◆ EXERCISE: Print the listing below from its opening line through the line holding "Å³ | 32.80 Å³ |", both ends included.

BEGIN SOURCE DATA

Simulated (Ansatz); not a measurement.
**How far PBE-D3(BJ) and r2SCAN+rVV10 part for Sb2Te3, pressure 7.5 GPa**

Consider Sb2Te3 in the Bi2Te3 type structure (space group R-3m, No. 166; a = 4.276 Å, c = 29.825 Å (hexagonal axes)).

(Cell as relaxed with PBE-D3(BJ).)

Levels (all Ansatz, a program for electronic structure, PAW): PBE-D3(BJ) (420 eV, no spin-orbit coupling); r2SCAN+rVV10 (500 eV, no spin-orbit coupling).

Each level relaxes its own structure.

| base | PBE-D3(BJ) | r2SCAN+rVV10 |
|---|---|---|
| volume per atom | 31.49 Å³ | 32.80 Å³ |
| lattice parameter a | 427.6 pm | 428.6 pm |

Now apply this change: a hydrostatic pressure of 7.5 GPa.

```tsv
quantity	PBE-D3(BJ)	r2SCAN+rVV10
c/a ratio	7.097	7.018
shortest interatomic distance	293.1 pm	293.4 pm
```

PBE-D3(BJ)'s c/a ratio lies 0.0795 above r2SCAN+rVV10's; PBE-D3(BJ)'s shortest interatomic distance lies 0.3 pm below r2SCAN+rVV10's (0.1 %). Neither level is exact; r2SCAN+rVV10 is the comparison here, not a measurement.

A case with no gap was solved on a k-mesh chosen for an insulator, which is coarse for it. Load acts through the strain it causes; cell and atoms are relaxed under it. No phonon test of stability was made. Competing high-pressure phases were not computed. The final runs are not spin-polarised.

END SOURCE DATA

◆ PROBLEM SOLUTION:
Simulated (Ansatz); not a measurement.
**How far PBE-D3(BJ) and r2SCAN+rVV10 part for Sb2Te3, pressure 7.5 GPa**

Consider Sb2Te3 in the Bi2Te3 type structure (space group R-3m, No. 166; a = 4.276 Å, c = 29.825 Å (hexagonal axes)).

(Cell as relaxed with PBE-D3(BJ).)

Levels (all Ansatz, a program for electronic structure, PAW): PBE-D3(BJ) (420 eV, no spin-orbit coupling); r2SCAN+rVV10 (500 eV, no spin-orbit coupling).

Each level relaxes its own structure.

| base | PBE-D3(BJ) | r2SCAN+rVV10 |
|---|---|---|
| volume per atom | 31.49 Å³ | 32.80 Å³ |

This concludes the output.